**Data provided:**
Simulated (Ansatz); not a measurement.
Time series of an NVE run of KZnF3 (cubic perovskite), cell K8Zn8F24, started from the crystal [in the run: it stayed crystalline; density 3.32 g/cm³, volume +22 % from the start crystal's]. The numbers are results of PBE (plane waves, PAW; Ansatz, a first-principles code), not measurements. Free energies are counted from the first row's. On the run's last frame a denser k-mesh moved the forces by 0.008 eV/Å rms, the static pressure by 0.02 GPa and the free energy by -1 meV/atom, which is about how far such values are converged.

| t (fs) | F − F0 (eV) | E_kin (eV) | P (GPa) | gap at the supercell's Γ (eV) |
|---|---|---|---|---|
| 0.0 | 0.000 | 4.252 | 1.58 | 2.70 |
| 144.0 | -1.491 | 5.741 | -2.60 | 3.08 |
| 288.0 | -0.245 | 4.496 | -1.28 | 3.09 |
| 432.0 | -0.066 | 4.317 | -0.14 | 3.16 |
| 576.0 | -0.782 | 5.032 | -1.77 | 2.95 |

**Assignment:**
Write out every entry above exactly as given.

**Response:**
Simulated (Ansatz); not a measurement.
Time series of an NVE run of KZnF3 (cubic perovskite), cell K8Zn8F24, started from the crystal [in the run: it stayed crystalline; density 3.32 g/cm³, volume +22 % from the start crystal's]. The numbers are results of PBE (plane waves, PAW; Ansatz, a first-principles code), not measurements. Free energies are counted from the first row's. On the run's last frame a denser k-mesh moved the forces by 0.008 eV/Å rms, the static pressure by 0.02 GPa and the free energy by -1 meV/atom, which is about how far such values are converged.

| t (fs) | F − F0 (eV) | E_kin (eV) | P (GPa) | gap at the supercell's Γ (eV) |
|---|---|---|---|---|
| 0.0 | 0.000 | 4.252 | 1.58 | 2.70 |
| 144.0 | -1.491 | 5.741 | -2.60 | 3.08 |
| 288.0 | -0.245 | 4.496 | -1.28 | 3.09 |
| 432.0 | -0.066 | 4.317 | -0.14 | 3.16 |
| 576.0 | -0.782 | 5.032 | -1.77 | 2.95 |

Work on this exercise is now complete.